Repeat exactly the lines from the first line of the records through the line containing "All numbers below", and nothing more.

- - - - -

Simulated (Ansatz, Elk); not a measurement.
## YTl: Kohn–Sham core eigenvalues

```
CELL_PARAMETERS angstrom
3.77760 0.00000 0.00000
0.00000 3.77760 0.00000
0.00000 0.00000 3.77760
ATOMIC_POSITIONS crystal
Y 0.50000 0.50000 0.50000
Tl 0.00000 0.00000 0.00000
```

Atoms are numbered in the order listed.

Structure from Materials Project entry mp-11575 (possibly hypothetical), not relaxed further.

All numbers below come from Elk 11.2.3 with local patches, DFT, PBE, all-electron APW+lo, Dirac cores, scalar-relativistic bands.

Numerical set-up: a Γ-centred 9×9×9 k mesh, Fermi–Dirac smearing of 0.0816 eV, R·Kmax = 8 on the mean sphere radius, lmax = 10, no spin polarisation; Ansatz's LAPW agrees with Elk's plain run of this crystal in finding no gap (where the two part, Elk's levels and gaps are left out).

- - - - -

## Written response
Simulated (Ansatz, Elk); not a measurement.
## YTl: Kohn–Sham core eigenvalues

```
CELL_PARAMETERS angstrom
3.77760 0.00000 0.00000
0.00000 3.77760 0.00000
0.00000 0.00000 3.77760
ATOMIC_POSITIONS crystal
Y 0.50000 0.50000 0.50000
Tl 0.00000 0.00000 0.00000
```

Atoms are numbered in the order listed.

Structure from Materials Project entry mp-11575 (possibly hypothetical), not relaxed further.

All numbers below come from Elk 11.2.3 with local patches, DFT, PBE, all-electron APW+lo, Dirac cores, scalar-relativistic bands.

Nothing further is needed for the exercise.